* [Exercise]: Exactly the lines from the opening of the records through the line containing "# O10V4, r2SCAN: a" should be copied, with both included.

* [Data]:
>>>

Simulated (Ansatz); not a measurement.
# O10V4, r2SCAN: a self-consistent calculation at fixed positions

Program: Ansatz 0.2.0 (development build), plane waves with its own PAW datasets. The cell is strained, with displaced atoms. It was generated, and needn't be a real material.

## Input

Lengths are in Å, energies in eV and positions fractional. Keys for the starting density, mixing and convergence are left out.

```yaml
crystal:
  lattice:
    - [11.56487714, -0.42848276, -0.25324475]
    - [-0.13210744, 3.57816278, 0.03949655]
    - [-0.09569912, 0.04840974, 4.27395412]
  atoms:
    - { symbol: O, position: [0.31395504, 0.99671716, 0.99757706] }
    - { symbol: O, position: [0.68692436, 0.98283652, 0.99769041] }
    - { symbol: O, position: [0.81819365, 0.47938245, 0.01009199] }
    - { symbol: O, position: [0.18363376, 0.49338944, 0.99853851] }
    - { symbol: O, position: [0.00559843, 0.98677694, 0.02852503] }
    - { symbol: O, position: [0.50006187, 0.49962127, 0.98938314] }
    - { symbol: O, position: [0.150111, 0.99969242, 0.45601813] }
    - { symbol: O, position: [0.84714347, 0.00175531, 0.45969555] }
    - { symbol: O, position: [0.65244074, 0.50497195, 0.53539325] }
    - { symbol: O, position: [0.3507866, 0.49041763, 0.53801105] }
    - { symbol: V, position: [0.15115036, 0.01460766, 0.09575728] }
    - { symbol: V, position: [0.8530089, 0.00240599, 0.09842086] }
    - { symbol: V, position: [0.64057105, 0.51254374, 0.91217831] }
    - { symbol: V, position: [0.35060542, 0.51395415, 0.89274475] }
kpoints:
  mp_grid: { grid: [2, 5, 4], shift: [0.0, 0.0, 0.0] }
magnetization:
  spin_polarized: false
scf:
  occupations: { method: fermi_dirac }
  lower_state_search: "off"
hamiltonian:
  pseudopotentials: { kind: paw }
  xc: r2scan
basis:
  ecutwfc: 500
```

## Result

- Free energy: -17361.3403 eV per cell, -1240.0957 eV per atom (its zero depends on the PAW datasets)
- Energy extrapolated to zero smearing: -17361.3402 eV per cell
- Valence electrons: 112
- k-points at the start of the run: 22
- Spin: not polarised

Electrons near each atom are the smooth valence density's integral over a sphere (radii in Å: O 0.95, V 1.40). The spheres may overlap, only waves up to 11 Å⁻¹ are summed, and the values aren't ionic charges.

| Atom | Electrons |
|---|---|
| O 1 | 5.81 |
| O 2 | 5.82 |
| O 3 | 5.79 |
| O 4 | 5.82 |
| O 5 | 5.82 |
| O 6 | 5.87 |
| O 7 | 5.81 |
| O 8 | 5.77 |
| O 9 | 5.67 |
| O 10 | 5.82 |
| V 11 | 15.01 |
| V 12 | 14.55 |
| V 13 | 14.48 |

<<<

* [Problem solution]:
Simulated (Ansatz); not a measurement.
# O10V4, r2SCAN: a self-consistent calculation at fixed positions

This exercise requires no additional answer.